## Exercise
Every entry needs to be printed exactly, please.

__________

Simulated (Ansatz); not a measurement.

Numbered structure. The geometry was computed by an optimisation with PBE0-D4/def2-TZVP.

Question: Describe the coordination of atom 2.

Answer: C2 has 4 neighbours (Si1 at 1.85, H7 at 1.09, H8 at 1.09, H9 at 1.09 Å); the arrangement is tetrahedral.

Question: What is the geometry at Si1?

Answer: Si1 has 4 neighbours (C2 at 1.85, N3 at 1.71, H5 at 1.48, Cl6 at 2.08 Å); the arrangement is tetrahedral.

__________

## Answer space
Simulated (Ansatz); not a measurement.

Numbered structure. The geometry was computed by an optimisation with PBE0-D4/def2-TZVP.

Question: Describe the coordination of atom 2.

Answer: C2 has 4 neighbours (Si1 at 1.85, H7 at 1.09, H8 at 1.09, H9 at 1.09 Å); the arrangement is tetrahedral.

Question: What is the geometry at Si1?

Answer: Si1 has 4 neighbours (C2 at 1.85, N3 at 1.71, H5 at 1.48, Cl6 at 2.08 Å); the arrangement is tetrahedral.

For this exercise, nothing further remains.